§ Requirement:
All lines before the one containing "A single layer", plus that line itself, are to be printed exactly as they appear below.

********************

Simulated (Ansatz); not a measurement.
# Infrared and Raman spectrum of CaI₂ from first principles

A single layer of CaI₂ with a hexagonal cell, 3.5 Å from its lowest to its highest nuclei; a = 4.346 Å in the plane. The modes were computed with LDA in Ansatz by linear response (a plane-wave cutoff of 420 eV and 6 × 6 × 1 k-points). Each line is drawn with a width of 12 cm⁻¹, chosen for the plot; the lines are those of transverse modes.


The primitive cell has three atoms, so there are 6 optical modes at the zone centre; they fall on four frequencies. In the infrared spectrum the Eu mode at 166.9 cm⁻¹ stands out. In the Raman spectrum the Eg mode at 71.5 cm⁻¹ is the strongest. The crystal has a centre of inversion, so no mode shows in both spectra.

********************

§ Task answer:
Simulated (Ansatz); not a measurement.
# Infrared and Raman spectrum of CaI₂ from first principles

A single layer of CaI₂ with a hexagonal cell, 3.5 Å from its lowest to its highest nuclei; a = 4.346 Å in the plane. The modes were computed with LDA in Ansatz by linear response (a plane-wave cutoff of 420 eV and 6 × 6 × 1 k-points). Each line is drawn with a width of 12 cm⁻¹, chosen for the plot; the lines are those of transverse modes.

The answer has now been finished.